BEGIN

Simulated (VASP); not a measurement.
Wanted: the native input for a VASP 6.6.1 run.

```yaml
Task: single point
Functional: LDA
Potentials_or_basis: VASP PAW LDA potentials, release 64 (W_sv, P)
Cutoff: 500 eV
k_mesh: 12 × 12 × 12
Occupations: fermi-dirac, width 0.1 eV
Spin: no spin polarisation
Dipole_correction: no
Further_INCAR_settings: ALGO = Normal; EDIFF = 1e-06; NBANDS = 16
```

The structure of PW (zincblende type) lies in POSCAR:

END

*Work item*: The required output is the whole listing, printed again exactly.

*Solution*:
Simulated (VASP); not a measurement.
Wanted: the native input for a VASP 6.6.1 run.

```yaml
Task: single point
Functional: LDA
Potentials_or_basis: VASP PAW LDA potentials, release 64 (W_sv, P)
Cutoff: 500 eV
k_mesh: 12 × 12 × 12
Occupations: fermi-dirac, width 0.1 eV
Spin: no spin polarisation
Dipole_correction: no
Further_INCAR_settings: ALGO = Normal; EDIFF = 1e-06; NBANDS = 16
```

The structure of PW (zincblende type) lies in POSCAR:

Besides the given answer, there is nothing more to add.